### [Assigned task]
Where the line containing "Space group P-4m2." appears, end your copy; everything from the first line of the records below up to and including it must be reproduced exactly.

### [Record excerpts]
■ ■ ■ ■ ■

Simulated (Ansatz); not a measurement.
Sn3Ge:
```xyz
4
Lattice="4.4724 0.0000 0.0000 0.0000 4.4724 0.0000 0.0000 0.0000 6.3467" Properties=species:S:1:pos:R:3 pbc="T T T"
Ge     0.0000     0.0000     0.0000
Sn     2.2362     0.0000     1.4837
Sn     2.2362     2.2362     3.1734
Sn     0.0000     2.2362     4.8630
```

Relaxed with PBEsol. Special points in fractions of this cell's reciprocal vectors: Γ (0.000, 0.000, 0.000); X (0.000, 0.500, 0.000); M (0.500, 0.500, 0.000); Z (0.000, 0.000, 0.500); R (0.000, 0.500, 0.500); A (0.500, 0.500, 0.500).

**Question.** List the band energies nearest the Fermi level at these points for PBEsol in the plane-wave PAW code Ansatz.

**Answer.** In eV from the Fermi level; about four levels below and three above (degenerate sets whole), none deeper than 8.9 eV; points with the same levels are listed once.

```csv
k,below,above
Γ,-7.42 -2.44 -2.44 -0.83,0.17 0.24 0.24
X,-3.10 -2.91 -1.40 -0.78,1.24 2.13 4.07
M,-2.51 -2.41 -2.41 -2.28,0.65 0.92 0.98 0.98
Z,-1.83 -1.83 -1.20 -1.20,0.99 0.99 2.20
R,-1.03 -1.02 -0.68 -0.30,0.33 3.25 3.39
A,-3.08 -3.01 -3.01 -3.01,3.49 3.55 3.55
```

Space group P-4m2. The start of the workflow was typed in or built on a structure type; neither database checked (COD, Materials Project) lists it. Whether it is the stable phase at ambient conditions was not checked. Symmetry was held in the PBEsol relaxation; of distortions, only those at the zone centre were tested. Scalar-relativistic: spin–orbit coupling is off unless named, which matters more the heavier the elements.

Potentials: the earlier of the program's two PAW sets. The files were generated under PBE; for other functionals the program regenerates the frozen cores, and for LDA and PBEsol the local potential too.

■ ■ ■ ■ ■

### [Task output]
Simulated (Ansatz); not a measurement.
Sn3Ge:
```xyz
4
Lattice="4.4724 0.0000 0.0000 0.0000 4.4724 0.0000 0.0000 0.0000 6.3467" Properties=species:S:1:pos:R:3 pbc="T T T"
Ge     0.0000     0.0000     0.0000
Sn     2.2362     0.0000     1.4837
Sn     2.2362     2.2362     3.1734
Sn     0.0000     2.2362     4.8630
```

Relaxed with PBEsol. Special points in fractions of this cell's reciprocal vectors: Γ (0.000, 0.000, 0.000); X (0.000, 0.500, 0.000); M (0.500, 0.500, 0.000); Z (0.000, 0.000, 0.500); R (0.000, 0.500, 0.500); A (0.500, 0.500, 0.500).

**Question.** List the band energies nearest the Fermi level at these points for PBEsol in the plane-wave PAW code Ansatz.

**Answer.** In eV from the Fermi level; about four levels below and three above (degenerate sets whole), none deeper than 8.9 eV; points with the same levels are listed once.

```csv
k,below,above
Γ,-7.42 -2.44 -2.44 -0.83,0.17 0.24 0.24
X,-3.10 -2.91 -1.40 -0.78,1.24 2.13 4.07
M,-2.51 -2.41 -2.41 -2.28,0.65 0.92 0.98 0.98
Z,-1.83 -1.83 -1.20 -1.20,0.99 0.99 2.20
R,-1.03 -1.02 -0.68 -0.30,0.33 3.25 3.39
A,-3.08 -3.01 -3.01 -3.01,3.49 3.55 3.55
```

Space group P-4m2. The start of the workflow was typed in or built on a structure type; neither database checked (COD, Materials Project) lists it. Whether it is the stable phase at ambient conditions was not checked. Symmetry was held in the PBEsol relaxation; of distortions, only those at the zone centre were tested. Scalar-relativistic: spin–orbit coupling is off unless named, which matters more the heavier the elements.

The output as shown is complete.